- Dataset
——————
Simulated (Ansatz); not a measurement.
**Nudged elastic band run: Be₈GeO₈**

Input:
——————

- Work item
Set down the entire listing once more, keeping every line exactly as it reads.

- Your solution
Simulated (Ansatz); not a measurement.
**Nudged elastic band run: Be₈GeO₈**

Input:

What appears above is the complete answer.